☆ ☆ ☆ ☆ ☆ ☆ ☆

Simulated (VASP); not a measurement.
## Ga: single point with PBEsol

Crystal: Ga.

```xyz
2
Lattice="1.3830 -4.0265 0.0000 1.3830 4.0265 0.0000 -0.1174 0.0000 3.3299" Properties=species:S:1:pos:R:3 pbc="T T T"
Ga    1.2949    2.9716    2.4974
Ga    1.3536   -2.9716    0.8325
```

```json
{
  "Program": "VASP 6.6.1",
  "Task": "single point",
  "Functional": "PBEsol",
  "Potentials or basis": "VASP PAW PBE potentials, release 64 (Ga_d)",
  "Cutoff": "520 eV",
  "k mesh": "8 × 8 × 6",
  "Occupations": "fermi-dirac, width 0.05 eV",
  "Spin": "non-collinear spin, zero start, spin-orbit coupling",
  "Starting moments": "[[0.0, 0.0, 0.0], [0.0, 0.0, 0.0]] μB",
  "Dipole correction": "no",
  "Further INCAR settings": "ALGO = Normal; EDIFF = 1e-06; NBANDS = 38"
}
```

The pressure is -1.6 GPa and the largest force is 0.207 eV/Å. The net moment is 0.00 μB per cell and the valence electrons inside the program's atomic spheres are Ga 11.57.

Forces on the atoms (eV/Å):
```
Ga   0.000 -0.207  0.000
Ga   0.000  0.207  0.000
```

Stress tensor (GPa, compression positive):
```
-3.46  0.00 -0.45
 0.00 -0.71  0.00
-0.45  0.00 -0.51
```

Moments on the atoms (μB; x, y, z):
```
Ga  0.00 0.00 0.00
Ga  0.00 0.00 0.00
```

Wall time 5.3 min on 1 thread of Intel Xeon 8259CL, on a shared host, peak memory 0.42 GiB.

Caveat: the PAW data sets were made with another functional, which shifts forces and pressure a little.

☆ ☆ ☆ ☆ ☆ ☆ ☆

Copy exactly the lines that run from the first line of the data to the line containing "Wall time 5.3", please, with both ends included and nothing else.

Simulated (VASP); not a measurement.
## Ga: single point with PBEsol

Crystal: Ga.

```xyz
2
Lattice="1.3830 -4.0265 0.0000 1.3830 4.0265 0.0000 -0.1174 0.0000 3.3299" Properties=species:S:1:pos:R:3 pbc="T T T"
Ga    1.2949    2.9716    2.4974
Ga    1.3536   -2.9716    0.8325
```

```json
{
  "Program": "VASP 6.6.1",
  "Task": "single point",
  "Functional": "PBEsol",
  "Potentials or basis": "VASP PAW PBE potentials, release 64 (Ga_d)",
  "Cutoff": "520 eV",
  "k mesh": "8 × 8 × 6",
  "Occupations": "fermi-dirac, width 0.05 eV",
  "Spin": "non-collinear spin, zero start, spin-orbit coupling",
  "Starting moments": "[[0.0, 0.0, 0.0], [0.0, 0.0, 0.0]] μB",
  "Dipole correction": "no",
  "Further INCAR settings": "ALGO = Normal; EDIFF = 1e-06; NBANDS = 38"
}
```

The pressure is -1.6 GPa and the largest force is 0.207 eV/Å. The net moment is 0.00 μB per cell and the valence electrons inside the program's atomic spheres are Ga 11.57.

Forces on the atoms (eV/Å):
```
Ga   0.000 -0.207  0.000
Ga   0.000  0.207  0.000
```

Stress tensor (GPa, compression positive):
```
-3.46  0.00 -0.45
 0.00 -0.71  0.00
-0.45  0.00 -0.51
```

Moments on the atoms (μB; x, y, z):
```
Ga  0.00 0.00 0.00
Ga  0.00 0.00 0.00
```

Wall time 5.3 min on 1 thread of Intel Xeon 8259CL, on a shared host, peak memory 0.42 GiB.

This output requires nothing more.